The full set of entries, reproduced exactly, is the expected answer.

++++ Source material ++++
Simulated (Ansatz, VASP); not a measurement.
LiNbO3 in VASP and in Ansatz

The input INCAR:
++++

| Exercise answer |
Simulated (Ansatz, VASP); not a measurement.
LiNbO3 in VASP and in Ansatz

The input INCAR:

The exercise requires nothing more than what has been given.